* [Work task] Reproduce the listing verbatim through the line with "Ansatz (a first-principles".

* [Data under study]
= = =

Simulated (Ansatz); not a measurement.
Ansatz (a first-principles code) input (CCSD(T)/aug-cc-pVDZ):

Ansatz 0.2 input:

= = =

* [Exercise output]
Simulated (Ansatz); not a measurement.
Ansatz (a first-principles code) input (CCSD(T)/aug-cc-pVDZ):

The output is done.